▶ _WORK REQUEST_
Reproduce, from the lines below, exactly the stretch that begins at the line containing "# SeO2Y2, r2SCAN" and ends at the line containing "- Free energy: -14333.9135", both included.

*** INFORMATION SHOWN ***

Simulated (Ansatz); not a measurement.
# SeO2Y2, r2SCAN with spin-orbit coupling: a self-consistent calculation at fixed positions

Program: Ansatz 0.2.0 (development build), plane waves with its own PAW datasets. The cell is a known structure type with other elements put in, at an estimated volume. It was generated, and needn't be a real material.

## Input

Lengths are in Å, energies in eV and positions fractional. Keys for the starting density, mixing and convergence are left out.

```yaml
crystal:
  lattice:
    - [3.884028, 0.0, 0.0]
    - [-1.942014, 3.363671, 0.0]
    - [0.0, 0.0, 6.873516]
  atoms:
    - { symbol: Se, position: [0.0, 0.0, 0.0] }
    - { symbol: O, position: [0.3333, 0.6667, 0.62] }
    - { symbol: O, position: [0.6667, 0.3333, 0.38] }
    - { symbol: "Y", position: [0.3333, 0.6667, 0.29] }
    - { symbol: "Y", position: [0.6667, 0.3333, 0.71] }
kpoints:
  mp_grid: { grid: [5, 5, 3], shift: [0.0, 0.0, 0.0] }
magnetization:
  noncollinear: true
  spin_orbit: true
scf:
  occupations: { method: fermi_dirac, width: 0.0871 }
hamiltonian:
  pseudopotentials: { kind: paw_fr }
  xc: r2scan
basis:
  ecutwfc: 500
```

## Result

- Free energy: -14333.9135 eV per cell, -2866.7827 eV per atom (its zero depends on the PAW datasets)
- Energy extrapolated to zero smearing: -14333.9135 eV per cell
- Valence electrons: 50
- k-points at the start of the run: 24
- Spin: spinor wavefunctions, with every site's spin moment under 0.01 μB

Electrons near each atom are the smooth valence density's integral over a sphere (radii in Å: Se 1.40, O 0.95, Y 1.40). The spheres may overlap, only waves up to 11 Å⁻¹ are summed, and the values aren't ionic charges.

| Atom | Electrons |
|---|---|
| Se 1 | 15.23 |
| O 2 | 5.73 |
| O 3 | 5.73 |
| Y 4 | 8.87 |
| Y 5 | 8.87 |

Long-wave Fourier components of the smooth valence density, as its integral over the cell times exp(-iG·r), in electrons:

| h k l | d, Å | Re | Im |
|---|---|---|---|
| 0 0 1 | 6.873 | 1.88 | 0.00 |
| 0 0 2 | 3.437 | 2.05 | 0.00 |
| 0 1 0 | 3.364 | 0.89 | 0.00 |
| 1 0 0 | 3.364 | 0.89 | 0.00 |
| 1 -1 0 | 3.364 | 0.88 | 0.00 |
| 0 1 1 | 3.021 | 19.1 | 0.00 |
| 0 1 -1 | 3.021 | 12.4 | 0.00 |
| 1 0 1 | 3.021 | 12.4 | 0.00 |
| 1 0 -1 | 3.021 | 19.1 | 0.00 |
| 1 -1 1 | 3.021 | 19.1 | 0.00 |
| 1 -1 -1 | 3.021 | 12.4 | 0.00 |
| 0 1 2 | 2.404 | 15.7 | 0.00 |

***

▶ _EXPECTED ANSWER_
# SeO2Y2, r2SCAN with spin-orbit coupling: a self-consistent calculation at fixed positions

Program: Ansatz 0.2.0 (development build), plane waves with its own PAW datasets. The cell is a known structure type with other elements put in, at an estimated volume. It was generated, and needn't be a real material.

## Input

Lengths are in Å, energies in eV and positions fractional. Keys for the starting density, mixing and convergence are left out.

```yaml
crystal:
  lattice:
    - [3.884028, 0.0, 0.0]
    - [-1.942014, 3.363671, 0.0]
    - [0.0, 0.0, 6.873516]
  atoms:
    - { symbol: Se, position: [0.0, 0.0, 0.0] }
    - { symbol: O, position: [0.3333, 0.6667, 0.62] }
    - { symbol: O, position: [0.6667, 0.3333, 0.38] }
    - { symbol: "Y", position: [0.3333, 0.6667, 0.29] }
    - { symbol: "Y", position: [0.6667, 0.3333, 0.71] }
kpoints:
  mp_grid: { grid: [5, 5, 3], shift: [0.0, 0.0, 0.0] }
magnetization:
  noncollinear: true
  spin_orbit: true
scf:
  occupations: { method: fermi_dirac, width: 0.0871 }
hamiltonian:
  pseudopotentials: { kind: paw_fr }
  xc: r2scan
basis:
  ecutwfc: 500
```

## Result

- Free energy: -14333.9135 eV per cell, -2866.7827 eV per atom (its zero depends on the PAW datasets)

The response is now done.